The answer should consist of all the records, copied exactly.

***** Entries shown *****

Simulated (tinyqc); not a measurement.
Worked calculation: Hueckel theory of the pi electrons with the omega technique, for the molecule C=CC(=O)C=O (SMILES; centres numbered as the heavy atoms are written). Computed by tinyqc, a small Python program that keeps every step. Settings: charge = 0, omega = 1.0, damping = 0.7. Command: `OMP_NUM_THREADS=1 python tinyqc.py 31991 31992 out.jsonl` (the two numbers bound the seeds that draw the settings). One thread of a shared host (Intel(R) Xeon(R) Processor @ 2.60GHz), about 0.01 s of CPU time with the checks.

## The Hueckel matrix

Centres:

*****

*Reply*
Simulated (tinyqc); not a measurement.
Worked calculation: Hueckel theory of the pi electrons with the omega technique, for the molecule C=CC(=O)C=O (SMILES; centres numbered as the heavy atoms are written). Computed by tinyqc, a small Python program that keeps every step. Settings: charge = 0, omega = 1.0, damping = 0.7. Command: `OMP_NUM_THREADS=1 python tinyqc.py 31991 31992 out.jsonl` (the two numbers bound the seeds that draw the settings). One thread of a shared host (Intel(R) Xeon(R) Processor @ 2.60GHz), about 0.01 s of CPU time with the checks.

## The Hueckel matrix

Centres:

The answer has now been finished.